WORK REQUEST: Top to bottom, output the entries that follow exactly.

GIVEN DATA:
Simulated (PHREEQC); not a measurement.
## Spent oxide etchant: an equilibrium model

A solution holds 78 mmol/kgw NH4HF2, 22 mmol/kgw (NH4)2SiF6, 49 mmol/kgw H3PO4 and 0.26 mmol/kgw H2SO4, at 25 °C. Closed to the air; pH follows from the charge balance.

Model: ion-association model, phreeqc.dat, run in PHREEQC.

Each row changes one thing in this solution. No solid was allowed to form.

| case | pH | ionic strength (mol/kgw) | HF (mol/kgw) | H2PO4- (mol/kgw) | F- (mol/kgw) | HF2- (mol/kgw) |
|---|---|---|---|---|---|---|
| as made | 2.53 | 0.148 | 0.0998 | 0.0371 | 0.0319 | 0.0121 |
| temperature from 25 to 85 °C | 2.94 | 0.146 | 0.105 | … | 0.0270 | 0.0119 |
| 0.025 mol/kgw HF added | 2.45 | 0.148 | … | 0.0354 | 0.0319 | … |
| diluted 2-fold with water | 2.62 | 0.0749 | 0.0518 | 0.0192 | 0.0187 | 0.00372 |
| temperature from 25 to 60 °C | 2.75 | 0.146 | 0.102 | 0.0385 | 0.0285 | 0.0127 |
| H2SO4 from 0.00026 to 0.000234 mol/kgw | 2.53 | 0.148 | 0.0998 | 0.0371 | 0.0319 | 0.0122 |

WRITTEN ANSWER:
Simulated (PHREEQC); not a measurement.
## Spent oxide etchant: an equilibrium model

A solution holds 78 mmol/kgw NH4HF2, 22 mmol/kgw (NH4)2SiF6, 49 mmol/kgw H3PO4 and 0.26 mmol/kgw H2SO4, at 25 °C. Closed to the air; pH follows from the charge balance.

Model: ion-association model, phreeqc.dat, run in PHREEQC.

Each row changes one thing in this solution. No solid was allowed to form.

| case | pH | ionic strength (mol/kgw) | HF (mol/kgw) | H2PO4- (mol/kgw) | F- (mol/kgw) | HF2- (mol/kgw) |
|---|---|---|---|---|---|---|
| as made | 2.53 | 0.148 | 0.0998 | 0.0371 | 0.0319 | 0.0121 |
| temperature from 25 to 85 °C | 2.94 | 0.146 | 0.105 | … | 0.0270 | 0.0119 |
| 0.025 mol/kgw HF added | 2.45 | 0.148 | … | 0.0354 | 0.0319 | … |
| diluted 2-fold with water | 2.62 | 0.0749 | 0.0518 | 0.0192 | 0.0187 | 0.00372 |
| temperature from 25 to 60 °C | 2.75 | 0.146 | 0.102 | 0.0385 | 0.0285 | 0.0127 |
| H2SO4 from 0.00026 to 0.000234 mol/kgw | 2.53 | 0.148 | 0.0998 | 0.0371 | 0.0319 | 0.0122 |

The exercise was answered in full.